- Work order
From the first line through the one containing "The smearing width", restate the listing word for word, and give no other lines.

+ + + +

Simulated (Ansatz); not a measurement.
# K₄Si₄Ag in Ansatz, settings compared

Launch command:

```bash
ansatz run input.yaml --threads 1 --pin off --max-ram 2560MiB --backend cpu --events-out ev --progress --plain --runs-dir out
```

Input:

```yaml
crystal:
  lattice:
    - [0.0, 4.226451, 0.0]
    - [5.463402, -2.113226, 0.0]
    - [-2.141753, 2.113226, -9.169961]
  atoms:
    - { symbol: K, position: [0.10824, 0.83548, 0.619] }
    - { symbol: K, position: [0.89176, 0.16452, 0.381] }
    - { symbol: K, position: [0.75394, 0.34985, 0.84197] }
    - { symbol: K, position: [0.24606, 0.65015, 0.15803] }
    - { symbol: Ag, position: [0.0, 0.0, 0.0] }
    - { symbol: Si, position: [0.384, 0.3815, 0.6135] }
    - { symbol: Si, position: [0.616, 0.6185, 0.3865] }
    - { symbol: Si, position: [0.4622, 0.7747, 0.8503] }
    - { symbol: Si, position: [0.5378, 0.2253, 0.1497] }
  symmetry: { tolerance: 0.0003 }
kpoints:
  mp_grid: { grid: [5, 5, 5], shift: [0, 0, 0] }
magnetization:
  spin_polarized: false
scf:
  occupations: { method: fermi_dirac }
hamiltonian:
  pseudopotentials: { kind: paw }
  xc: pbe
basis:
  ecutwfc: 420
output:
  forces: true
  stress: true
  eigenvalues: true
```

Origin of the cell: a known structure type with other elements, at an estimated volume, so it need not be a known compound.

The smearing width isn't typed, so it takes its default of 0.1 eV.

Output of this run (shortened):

+ + + +

- Exercise output
Simulated (Ansatz); not a measurement.
# K₄Si₄Ag in Ansatz, settings compared

Launch command:

```bash
ansatz run input.yaml --threads 1 --pin off --max-ram 2560MiB --backend cpu --events-out ev --progress --plain --runs-dir out
```

Input:

```yaml
crystal:
  lattice:
    - [0.0, 4.226451, 0.0]
    - [5.463402, -2.113226, 0.0]
    - [-2.141753, 2.113226, -9.169961]
  atoms:
    - { symbol: K, position: [0.10824, 0.83548, 0.619] }
    - { symbol: K, position: [0.89176, 0.16452, 0.381] }
    - { symbol: K, position: [0.75394, 0.34985, 0.84197] }
    - { symbol: K, position: [0.24606, 0.65015, 0.15803] }
    - { symbol: Ag, position: [0.0, 0.0, 0.0] }
    - { symbol: Si, position: [0.384, 0.3815, 0.6135] }
    - { symbol: Si, position: [0.616, 0.6185, 0.3865] }
    - { symbol: Si, position: [0.4622, 0.7747, 0.8503] }
    - { symbol: Si, position: [0.5378, 0.2253, 0.1497] }
  symmetry: { tolerance: 0.0003 }
kpoints:
  mp_grid: { grid: [5, 5, 5], shift: [0, 0, 0] }
magnetization:
  spin_polarized: false
scf:
  occupations: { method: fermi_dirac }
hamiltonian:
  pseudopotentials: { kind: paw }
  xc: pbe
basis:
  ecutwfc: 420
output:
  forces: true
  stress: true
  eigenvalues: true
```

Origin of the cell: a known structure type with other elements, at an estimated volume, so it need not be a known compound.

The smearing width isn't typed, so it takes its default of 0.1 eV.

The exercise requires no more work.